Information given:
▼

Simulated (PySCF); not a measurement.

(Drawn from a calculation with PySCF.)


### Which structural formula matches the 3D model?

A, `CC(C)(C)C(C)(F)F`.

▲

Restate verbatim all lines from the start of the data through the line containing "### Which structural", with both ends kept.

Simulated (PySCF); not a measurement.

(Drawn from a calculation with PySCF.)


### Which structural formula matches the 3D model?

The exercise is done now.